─── Extracted data
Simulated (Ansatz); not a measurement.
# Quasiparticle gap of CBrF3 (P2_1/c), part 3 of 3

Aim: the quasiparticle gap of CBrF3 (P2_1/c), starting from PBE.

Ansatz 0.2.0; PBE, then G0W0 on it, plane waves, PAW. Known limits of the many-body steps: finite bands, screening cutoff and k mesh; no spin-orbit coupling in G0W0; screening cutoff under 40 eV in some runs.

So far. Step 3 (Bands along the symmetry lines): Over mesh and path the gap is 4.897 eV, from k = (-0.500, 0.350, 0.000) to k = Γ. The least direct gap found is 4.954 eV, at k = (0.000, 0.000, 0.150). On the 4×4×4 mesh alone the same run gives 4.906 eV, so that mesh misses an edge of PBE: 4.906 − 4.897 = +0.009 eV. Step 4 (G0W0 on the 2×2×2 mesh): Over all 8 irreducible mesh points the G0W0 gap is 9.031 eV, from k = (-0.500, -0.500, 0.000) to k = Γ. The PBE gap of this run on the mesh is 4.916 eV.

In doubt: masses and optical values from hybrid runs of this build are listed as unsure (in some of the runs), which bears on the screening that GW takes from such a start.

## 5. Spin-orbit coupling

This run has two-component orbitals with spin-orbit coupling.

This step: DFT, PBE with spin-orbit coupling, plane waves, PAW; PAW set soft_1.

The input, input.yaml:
──────

◆ **Work item**: Set down, from the entries above, exactly the lines from the one with "# Quasiparticle gap" up to and including the one with "So far. Step", and no other lines.

◆ **Exercise response**:
# Quasiparticle gap of CBrF3 (P2_1/c), part 3 of 3

Aim: the quasiparticle gap of CBrF3 (P2_1/c), starting from PBE.

Ansatz 0.2.0; PBE, then G0W0 on it, plane waves, PAW. Known limits of the many-body steps: finite bands, screening cutoff and k mesh; no spin-orbit coupling in G0W0; screening cutoff under 40 eV in some runs.

So far. Step 3 (Bands along the symmetry lines): Over mesh and path the gap is 4.897 eV, from k = (-0.500, 0.350, 0.000) to k = Γ. The least direct gap found is 4.954 eV, at k = (0.000, 0.000, 0.150). On the 4×4×4 mesh alone the same run gives 4.906 eV, so that mesh misses an edge of PBE: 4.906 − 4.897 = +0.009 eV. Step 4 (G0W0 on the 2×2×2 mesh): Over all 8 irreducible mesh points the G0W0 gap is 9.031 eV, from k = (-0.500, -0.500, 0.000) to k = Γ. The PBE gap of this run on the mesh is 4.916 eV.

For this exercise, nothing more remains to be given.